BRIEF: Would you please repeat the material exactly, from the first line to the last?

Start of ENTRIES SHOWN
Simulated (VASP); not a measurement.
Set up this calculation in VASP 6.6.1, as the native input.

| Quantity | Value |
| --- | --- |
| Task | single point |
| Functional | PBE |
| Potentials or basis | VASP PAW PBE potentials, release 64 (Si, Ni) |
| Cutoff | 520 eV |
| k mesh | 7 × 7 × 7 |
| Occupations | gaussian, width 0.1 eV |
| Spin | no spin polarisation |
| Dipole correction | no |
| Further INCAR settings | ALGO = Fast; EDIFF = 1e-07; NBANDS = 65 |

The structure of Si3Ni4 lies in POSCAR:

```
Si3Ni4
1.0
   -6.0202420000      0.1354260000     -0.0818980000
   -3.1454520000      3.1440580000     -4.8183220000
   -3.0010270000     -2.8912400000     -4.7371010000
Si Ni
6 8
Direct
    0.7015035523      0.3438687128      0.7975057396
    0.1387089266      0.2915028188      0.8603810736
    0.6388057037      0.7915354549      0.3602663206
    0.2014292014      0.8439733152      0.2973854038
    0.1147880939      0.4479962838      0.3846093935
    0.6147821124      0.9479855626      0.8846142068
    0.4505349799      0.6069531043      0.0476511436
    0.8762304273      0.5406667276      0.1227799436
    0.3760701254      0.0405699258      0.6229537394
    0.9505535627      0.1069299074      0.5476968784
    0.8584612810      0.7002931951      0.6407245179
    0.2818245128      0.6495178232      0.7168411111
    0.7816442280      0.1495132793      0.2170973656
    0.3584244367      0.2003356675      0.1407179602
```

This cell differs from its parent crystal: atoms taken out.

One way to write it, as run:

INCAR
End of ENTRIES SHOWN

RESPONSE AREA:
Simulated (VASP); not a measurement.
Set up this calculation in VASP 6.6.1, as the native input.

| Quantity | Value |
| --- | --- |
| Task | single point |
| Functional | PBE |
| Potentials or basis | VASP PAW PBE potentials, release 64 (Si, Ni) |
| Cutoff | 520 eV |
| k mesh | 7 × 7 × 7 |
| Occupations | gaussian, width 0.1 eV |
| Spin | no spin polarisation |
| Dipole correction | no |
| Further INCAR settings | ALGO = Fast; EDIFF = 1e-07; NBANDS = 65 |

The structure of Si3Ni4 lies in POSCAR:

```
Si3Ni4
1.0
   -6.0202420000      0.1354260000     -0.0818980000
   -3.1454520000      3.1440580000     -4.8183220000
   -3.0010270000     -2.8912400000     -4.7371010000
Si Ni
6 8
Direct
    0.7015035523      0.3438687128      0.7975057396
    0.1387089266      0.2915028188      0.8603810736
    0.6388057037      0.7915354549      0.3602663206
    0.2014292014      0.8439733152      0.2973854038
    0.1147880939      0.4479962838      0.3846093935
    0.6147821124      0.9479855626      0.8846142068
    0.4505349799      0.6069531043      0.0476511436
    0.8762304273      0.5406667276      0.1227799436
    0.3760701254      0.0405699258      0.6229537394
    0.9505535627      0.1069299074      0.5476968784
    0.8584612810      0.7002931951      0.6407245179
    0.2818245128      0.6495178232      0.7168411111
    0.7816442280      0.1495132793      0.2170973656
    0.3584244367      0.2003356675      0.1407179602
```

This cell differs from its parent crystal: atoms taken out.

One way to write it, as run:

INCAR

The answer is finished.